--- Stored data ---
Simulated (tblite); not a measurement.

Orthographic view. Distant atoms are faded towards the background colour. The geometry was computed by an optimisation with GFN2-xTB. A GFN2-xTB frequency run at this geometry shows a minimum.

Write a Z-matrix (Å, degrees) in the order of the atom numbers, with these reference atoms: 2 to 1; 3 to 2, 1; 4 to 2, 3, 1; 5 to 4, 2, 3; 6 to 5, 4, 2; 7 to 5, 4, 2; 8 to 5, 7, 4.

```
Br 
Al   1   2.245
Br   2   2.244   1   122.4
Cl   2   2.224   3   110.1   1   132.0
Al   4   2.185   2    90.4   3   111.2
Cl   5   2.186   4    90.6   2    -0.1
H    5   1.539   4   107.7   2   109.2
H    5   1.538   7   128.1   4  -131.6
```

--- Assigned task ---
Give the lines of the material above again, exactly, from its first line through the line that contains "Orthographic view. Distant" and no further.

--- Exercise output ---
Simulated (tblite); not a measurement.

Orthographic view. Distant atoms are faded towards the background colour. The geometry was computed by an optimisation with GFN2-xTB. A GFN2-xTB frequency run at this geometry shows a minimum.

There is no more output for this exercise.